=== Work item ===
Reproduce each record in the listing below exactly as written.

=== Data ===
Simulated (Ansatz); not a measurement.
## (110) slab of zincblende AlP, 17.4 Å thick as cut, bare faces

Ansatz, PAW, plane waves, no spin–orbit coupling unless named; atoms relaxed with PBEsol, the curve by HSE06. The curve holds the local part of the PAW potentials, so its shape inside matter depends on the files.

=== Written answer ===
Simulated (Ansatz); not a measurement.
## (110) slab of zincblende AlP, 17.4 Å thick as cut, bare faces

Ansatz, PAW, plane waves, no spin–orbit coupling unless named; atoms relaxed with PBEsol, the curve by HSE06. The curve holds the local part of the PAW potentials, so its shape inside matter depends on the files.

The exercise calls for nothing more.